» BRIEF:
Please retype the material beneath this task exactly, starting with its first line and finishing with the line containing "Aim: where the".

(Beginning of DATA FOR REVIEW)

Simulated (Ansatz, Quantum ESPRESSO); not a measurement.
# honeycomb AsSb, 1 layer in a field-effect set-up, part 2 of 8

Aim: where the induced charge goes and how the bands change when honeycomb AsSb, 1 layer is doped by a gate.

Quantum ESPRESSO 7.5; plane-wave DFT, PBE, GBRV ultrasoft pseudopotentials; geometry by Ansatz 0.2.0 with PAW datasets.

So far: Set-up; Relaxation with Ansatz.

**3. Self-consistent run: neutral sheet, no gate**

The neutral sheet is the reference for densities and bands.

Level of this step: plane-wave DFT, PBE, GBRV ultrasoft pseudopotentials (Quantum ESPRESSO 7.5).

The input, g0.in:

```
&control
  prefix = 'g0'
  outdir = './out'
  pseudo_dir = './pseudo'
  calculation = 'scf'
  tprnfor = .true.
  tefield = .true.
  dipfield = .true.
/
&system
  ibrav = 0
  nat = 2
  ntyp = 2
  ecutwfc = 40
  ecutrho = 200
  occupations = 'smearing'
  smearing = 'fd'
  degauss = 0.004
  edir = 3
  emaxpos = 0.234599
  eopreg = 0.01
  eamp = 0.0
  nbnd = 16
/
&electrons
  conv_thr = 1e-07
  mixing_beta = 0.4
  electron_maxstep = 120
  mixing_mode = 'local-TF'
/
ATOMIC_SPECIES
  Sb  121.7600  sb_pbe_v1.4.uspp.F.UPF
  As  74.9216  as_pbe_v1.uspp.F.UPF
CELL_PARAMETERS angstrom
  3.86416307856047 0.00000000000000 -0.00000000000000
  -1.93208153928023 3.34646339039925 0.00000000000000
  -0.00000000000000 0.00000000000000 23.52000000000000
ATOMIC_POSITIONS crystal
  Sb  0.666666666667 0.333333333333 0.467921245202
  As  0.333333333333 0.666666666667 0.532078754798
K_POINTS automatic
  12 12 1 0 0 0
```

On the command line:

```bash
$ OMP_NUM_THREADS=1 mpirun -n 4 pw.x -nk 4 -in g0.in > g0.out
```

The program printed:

(End of DATA FOR REVIEW)

» ANSWER BOX:
Simulated (Ansatz, Quantum ESPRESSO); not a measurement.
# honeycomb AsSb, 1 layer in a field-effect set-up, part 2 of 8

Aim: where the induced charge goes and how the bands change when honeycomb AsSb, 1 layer is doped by a gate.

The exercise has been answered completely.